- [DATASET]
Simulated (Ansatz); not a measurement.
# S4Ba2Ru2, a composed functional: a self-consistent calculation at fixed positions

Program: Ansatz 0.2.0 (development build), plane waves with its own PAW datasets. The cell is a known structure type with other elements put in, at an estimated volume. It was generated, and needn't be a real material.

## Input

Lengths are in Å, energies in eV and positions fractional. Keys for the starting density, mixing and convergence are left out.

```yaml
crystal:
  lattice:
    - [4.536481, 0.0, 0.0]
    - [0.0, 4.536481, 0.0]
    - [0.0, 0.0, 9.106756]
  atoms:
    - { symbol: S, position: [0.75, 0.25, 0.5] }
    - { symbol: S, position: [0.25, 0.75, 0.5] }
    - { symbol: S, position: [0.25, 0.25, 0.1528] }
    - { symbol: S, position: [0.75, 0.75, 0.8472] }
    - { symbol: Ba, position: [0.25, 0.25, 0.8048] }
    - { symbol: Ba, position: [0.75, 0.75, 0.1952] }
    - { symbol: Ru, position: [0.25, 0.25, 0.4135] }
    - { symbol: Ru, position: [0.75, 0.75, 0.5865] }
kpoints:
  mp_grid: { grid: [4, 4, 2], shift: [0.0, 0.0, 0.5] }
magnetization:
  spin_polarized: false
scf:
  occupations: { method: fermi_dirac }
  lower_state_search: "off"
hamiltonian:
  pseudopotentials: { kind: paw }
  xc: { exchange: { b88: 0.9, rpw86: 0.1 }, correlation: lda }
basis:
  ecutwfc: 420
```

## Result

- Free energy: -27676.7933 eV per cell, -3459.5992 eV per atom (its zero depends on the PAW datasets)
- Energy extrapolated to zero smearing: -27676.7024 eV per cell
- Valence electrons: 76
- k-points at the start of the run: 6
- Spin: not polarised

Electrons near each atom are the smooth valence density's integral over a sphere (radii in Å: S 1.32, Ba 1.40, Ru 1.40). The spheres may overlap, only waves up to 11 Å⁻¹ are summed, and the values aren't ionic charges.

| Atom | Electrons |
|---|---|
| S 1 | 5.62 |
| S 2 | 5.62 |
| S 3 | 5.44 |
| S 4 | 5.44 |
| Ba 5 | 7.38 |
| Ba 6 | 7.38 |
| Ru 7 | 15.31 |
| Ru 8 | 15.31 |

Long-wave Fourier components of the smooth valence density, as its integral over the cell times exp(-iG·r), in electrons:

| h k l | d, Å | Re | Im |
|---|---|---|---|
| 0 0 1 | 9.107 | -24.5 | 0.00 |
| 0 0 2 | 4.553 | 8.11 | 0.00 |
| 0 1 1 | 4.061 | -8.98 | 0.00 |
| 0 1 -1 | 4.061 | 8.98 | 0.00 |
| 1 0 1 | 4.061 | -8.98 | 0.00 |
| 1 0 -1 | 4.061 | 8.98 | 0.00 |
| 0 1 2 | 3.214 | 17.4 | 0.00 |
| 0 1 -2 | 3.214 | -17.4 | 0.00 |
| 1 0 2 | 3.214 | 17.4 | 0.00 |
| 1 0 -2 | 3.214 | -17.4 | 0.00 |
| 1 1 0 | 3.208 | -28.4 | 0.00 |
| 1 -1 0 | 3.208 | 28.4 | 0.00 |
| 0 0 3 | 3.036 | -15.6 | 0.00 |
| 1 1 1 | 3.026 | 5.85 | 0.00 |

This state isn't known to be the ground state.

- [ACTION ITEM]
From the records above, repeat exactly the lines from the one with "7 | 15.31 |" through the one with "5.85 | 0.00 |", both included.

- [WRITTEN ANSWER]
| Ru 7 | 15.31 |
| Ru 8 | 15.31 |

Long-wave Fourier components of the smooth valence density, as its integral over the cell times exp(-iG·r), in electrons:

| h k l | d, Å | Re | Im |
|---|---|---|---|
| 0 0 1 | 9.107 | -24.5 | 0.00 |
| 0 0 2 | 4.553 | 8.11 | 0.00 |
| 0 1 1 | 4.061 | -8.98 | 0.00 |
| 0 1 -1 | 4.061 | 8.98 | 0.00 |
| 1 0 1 | 4.061 | -8.98 | 0.00 |
| 1 0 -1 | 4.061 | 8.98 | 0.00 |
| 0 1 2 | 3.214 | 17.4 | 0.00 |
| 0 1 -2 | 3.214 | -17.4 | 0.00 |
| 1 0 2 | 3.214 | 17.4 | 0.00 |
| 1 0 -2 | 3.214 | -17.4 | 0.00 |
| 1 1 0 | 3.208 | -28.4 | 0.00 |
| 1 -1 0 | 3.208 | 28.4 | 0.00 |
| 0 0 3 | 3.036 | -15.6 | 0.00 |
| 1 1 1 | 3.026 | 5.85 | 0.00 |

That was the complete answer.